Dataset extract =
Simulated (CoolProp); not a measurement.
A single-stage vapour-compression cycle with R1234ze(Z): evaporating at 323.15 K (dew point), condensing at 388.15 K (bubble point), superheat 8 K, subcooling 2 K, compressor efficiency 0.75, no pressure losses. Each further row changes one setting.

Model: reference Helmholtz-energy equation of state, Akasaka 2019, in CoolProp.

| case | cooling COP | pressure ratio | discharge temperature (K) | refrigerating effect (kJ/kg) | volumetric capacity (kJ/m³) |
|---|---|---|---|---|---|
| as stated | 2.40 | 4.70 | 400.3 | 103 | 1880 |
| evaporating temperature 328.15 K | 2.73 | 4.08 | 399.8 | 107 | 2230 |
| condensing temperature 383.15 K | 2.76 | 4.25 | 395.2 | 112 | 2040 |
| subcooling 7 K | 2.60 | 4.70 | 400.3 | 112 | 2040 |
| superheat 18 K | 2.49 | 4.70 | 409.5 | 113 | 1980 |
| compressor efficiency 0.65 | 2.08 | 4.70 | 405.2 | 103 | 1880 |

Work instruction =
Copy out only the lines of the records above from the one with "400.3 | 103 | 1880 |" through the one with "113 | 1980 |", exactly as they stand, both included.

Task solution =
| as stated | 2.40 | 4.70 | 400.3 | 103 | 1880 |
| evaporating temperature 328.15 K | 2.73 | 4.08 | 399.8 | 107 | 2230 |
| condensing temperature 383.15 K | 2.76 | 4.25 | 395.2 | 112 | 2040 |
| subcooling 7 K | 2.60 | 4.70 | 400.3 | 112 | 2040 |
| superheat 18 K | 2.49 | 4.70 | 409.5 | 113 | 1980 |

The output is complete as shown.